Brief:
What is wanted is an exact copy of the lines from the top of the listing through the line containing "Aim: how strongly".

Source material:
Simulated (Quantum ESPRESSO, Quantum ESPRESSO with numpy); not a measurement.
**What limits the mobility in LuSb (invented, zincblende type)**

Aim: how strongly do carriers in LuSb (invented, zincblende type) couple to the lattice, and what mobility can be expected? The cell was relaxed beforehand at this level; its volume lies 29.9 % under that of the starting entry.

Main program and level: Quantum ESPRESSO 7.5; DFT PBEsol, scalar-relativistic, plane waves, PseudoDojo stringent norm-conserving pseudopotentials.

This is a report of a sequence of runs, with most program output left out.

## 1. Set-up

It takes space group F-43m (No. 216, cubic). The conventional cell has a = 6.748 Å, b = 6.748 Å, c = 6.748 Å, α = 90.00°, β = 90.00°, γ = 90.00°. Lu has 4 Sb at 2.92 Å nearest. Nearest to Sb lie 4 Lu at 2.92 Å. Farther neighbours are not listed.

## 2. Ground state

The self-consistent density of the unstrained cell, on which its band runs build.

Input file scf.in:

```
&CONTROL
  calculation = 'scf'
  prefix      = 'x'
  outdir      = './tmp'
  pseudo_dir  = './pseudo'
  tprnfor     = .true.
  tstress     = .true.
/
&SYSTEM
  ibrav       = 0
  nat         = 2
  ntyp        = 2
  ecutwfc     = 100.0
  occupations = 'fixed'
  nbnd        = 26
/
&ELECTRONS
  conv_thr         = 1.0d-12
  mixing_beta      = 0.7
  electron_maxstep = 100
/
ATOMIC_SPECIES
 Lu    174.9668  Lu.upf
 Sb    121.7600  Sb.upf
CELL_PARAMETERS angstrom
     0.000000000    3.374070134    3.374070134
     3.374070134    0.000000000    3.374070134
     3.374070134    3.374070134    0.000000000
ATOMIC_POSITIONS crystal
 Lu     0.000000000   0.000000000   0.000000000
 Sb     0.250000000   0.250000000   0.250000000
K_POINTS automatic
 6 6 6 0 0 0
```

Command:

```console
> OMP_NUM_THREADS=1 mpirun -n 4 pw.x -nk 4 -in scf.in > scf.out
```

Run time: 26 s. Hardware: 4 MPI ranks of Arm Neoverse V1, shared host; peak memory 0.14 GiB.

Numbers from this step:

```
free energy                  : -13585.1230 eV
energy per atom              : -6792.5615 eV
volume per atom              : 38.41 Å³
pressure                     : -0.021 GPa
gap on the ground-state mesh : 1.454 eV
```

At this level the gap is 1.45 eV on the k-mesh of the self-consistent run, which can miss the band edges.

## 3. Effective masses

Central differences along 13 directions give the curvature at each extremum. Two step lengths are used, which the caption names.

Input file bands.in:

Exercise answer:
Simulated (Quantum ESPRESSO, Quantum ESPRESSO with numpy); not a measurement.
**What limits the mobility in LuSb (invented, zincblende type)**

Aim: how strongly do carriers in LuSb (invented, zincblende type) couple to the lattice, and what mobility can be expected? The cell was relaxed beforehand at this level; its volume lies 29.9 % under that of the starting entry.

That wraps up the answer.